SOURCE INFORMATION:
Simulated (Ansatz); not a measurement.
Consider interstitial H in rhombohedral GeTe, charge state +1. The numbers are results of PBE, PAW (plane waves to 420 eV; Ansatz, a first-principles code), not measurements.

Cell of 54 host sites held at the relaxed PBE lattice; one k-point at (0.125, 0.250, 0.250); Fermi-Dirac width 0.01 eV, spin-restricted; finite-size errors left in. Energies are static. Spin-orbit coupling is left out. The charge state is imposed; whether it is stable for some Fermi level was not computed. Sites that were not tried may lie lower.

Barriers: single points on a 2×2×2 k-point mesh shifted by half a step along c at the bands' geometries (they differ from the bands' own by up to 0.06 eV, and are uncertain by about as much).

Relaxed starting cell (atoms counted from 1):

ACTION ITEM: From the start of the data to the line that holds "Cell of 54 host", retype each line exactly, with both ends included.

ANSWER AREA:
Simulated (Ansatz); not a measurement.
Consider interstitial H in rhombohedral GeTe, charge state +1. The numbers are results of PBE, PAW (plane waves to 420 eV; Ansatz, a first-principles code), not measurements.

Cell of 54 host sites held at the relaxed PBE lattice; one k-point at (0.125, 0.250, 0.250); Fermi-Dirac width 0.01 eV, spin-restricted; finite-size errors left in. Energies are static. Spin-orbit coupling is left out. The charge state is imposed; whether it is stable for some Fermi level was not computed. Sites that were not tried may lie lower.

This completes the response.